# Records shown:
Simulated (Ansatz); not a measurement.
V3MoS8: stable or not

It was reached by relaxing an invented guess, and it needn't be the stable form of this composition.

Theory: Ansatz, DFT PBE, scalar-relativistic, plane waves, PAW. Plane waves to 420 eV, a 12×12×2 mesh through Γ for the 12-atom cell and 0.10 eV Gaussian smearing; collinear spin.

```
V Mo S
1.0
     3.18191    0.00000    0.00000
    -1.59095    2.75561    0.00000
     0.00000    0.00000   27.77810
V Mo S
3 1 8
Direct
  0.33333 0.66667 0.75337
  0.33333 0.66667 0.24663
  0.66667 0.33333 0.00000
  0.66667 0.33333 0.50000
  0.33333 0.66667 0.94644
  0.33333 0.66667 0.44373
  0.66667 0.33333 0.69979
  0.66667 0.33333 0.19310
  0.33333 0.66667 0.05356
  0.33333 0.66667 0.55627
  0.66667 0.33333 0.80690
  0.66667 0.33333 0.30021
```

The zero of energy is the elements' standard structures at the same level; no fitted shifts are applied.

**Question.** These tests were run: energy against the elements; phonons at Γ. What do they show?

# Required action:
Print all of the entries exactly as they appear.

# Answer section:
Simulated (Ansatz); not a measurement.
V3MoS8: stable or not

It was reached by relaxing an invented guess, and it needn't be the stable form of this composition.

Theory: Ansatz, DFT PBE, scalar-relativistic, plane waves, PAW. Plane waves to 420 eV, a 12×12×2 mesh through Γ for the 12-atom cell and 0.10 eV Gaussian smearing; collinear spin.

```
V Mo S
1.0
     3.18191    0.00000    0.00000
    -1.59095    2.75561    0.00000
     0.00000    0.00000   27.77810
V Mo S
3 1 8
Direct
  0.33333 0.66667 0.75337
  0.33333 0.66667 0.24663
  0.66667 0.33333 0.00000
  0.66667 0.33333 0.50000
  0.33333 0.66667 0.94644
  0.33333 0.66667 0.44373
  0.66667 0.33333 0.69979
  0.66667 0.33333 0.19310
  0.33333 0.66667 0.05356
  0.33333 0.66667 0.55627
  0.66667 0.33333 0.80690
  0.66667 0.33333 0.30021
```

The zero of energy is the elements' standard structures at the same level; no fitted shifts are applied.

**Question.** These tests were run: energy against the elements; phonons at Γ. What do they show?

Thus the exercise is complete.